┌────────

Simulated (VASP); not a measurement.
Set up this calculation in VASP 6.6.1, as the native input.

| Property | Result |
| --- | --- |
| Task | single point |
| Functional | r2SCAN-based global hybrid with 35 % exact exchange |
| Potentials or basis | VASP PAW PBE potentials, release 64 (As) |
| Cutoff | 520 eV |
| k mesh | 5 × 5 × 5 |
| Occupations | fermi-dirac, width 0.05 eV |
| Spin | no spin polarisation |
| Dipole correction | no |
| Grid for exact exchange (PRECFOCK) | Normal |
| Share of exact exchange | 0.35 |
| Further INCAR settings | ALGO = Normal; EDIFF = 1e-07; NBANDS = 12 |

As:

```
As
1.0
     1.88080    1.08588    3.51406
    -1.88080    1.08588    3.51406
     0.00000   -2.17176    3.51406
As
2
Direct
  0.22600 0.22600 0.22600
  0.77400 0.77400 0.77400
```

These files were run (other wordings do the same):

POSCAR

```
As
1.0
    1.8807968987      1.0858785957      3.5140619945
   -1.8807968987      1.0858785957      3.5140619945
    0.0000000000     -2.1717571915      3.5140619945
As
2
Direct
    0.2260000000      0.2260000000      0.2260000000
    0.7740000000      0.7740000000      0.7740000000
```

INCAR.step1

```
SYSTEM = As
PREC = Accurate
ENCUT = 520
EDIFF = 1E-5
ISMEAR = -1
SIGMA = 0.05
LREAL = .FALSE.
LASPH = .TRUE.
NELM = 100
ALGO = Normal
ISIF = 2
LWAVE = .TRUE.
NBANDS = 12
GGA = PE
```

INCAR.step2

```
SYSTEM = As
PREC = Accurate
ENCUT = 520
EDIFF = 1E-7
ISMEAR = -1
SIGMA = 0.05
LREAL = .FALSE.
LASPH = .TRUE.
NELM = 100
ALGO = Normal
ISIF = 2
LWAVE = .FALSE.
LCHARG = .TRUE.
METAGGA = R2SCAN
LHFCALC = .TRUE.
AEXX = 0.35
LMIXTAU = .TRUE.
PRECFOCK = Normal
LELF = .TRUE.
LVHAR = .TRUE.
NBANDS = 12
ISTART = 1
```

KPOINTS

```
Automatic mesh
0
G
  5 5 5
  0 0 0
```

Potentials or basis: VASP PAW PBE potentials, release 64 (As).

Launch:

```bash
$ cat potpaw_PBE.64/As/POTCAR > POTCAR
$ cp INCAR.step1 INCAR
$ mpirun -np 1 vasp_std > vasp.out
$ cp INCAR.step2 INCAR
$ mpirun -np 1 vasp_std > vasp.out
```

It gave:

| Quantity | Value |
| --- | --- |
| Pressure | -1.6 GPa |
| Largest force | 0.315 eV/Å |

└────────

ACTION ITEM
From the top of the listing above, restate each line word for word up to and including the line with "Pressure | -1.6 GPa |"; add nothing else.

WORKED SOLUTION
Simulated (VASP); not a measurement.
Set up this calculation in VASP 6.6.1, as the native input.

| Property | Result |
| --- | --- |
| Task | single point |
| Functional | r2SCAN-based global hybrid with 35 % exact exchange |
| Potentials or basis | VASP PAW PBE potentials, release 64 (As) |
| Cutoff | 520 eV |
| k mesh | 5 × 5 × 5 |
| Occupations | fermi-dirac, width 0.05 eV |
| Spin | no spin polarisation |
| Dipole correction | no |
| Grid for exact exchange (PRECFOCK) | Normal |
| Share of exact exchange | 0.35 |
| Further INCAR settings | ALGO = Normal; EDIFF = 1e-07; NBANDS = 12 |

As:

```
As
1.0
     1.88080    1.08588    3.51406
    -1.88080    1.08588    3.51406
     0.00000   -2.17176    3.51406
As
2
Direct
  0.22600 0.22600 0.22600
  0.77400 0.77400 0.77400
```

These files were run (other wordings do the same):

POSCAR

```
As
1.0
    1.8807968987      1.0858785957      3.5140619945
   -1.8807968987      1.0858785957      3.5140619945
    0.0000000000     -2.1717571915      3.5140619945
As
2
Direct
    0.2260000000      0.2260000000      0.2260000000
    0.7740000000      0.7740000000      0.7740000000
```

INCAR.step1

```
SYSTEM = As
PREC = Accurate
ENCUT = 520
EDIFF = 1E-5
ISMEAR = -1
SIGMA = 0.05
LREAL = .FALSE.
LASPH = .TRUE.
NELM = 100
ALGO = Normal
ISIF = 2
LWAVE = .TRUE.
NBANDS = 12
GGA = PE
```

INCAR.step2

```
SYSTEM = As
PREC = Accurate
ENCUT = 520
EDIFF = 1E-7
ISMEAR = -1
SIGMA = 0.05
LREAL = .FALSE.
LASPH = .TRUE.
NELM = 100
ALGO = Normal
ISIF = 2
LWAVE = .FALSE.
LCHARG = .TRUE.
METAGGA = R2SCAN
LHFCALC = .TRUE.
AEXX = 0.35
LMIXTAU = .TRUE.
PRECFOCK = Normal
LELF = .TRUE.
LVHAR = .TRUE.
NBANDS = 12
ISTART = 1
```

KPOINTS

```
Automatic mesh
0
G
  5 5 5
  0 0 0
```

Potentials or basis: VASP PAW PBE potentials, release 64 (As).

Launch:

```bash
$ cat potpaw_PBE.64/As/POTCAR > POTCAR
$ cp INCAR.step1 INCAR
$ mpirun -np 1 vasp_std > vasp.out
$ cp INCAR.step2 INCAR
$ mpirun -np 1 vasp_std > vasp.out
```

It gave:

| Quantity | Value |
| --- | --- |
| Pressure | -1.6 GPa |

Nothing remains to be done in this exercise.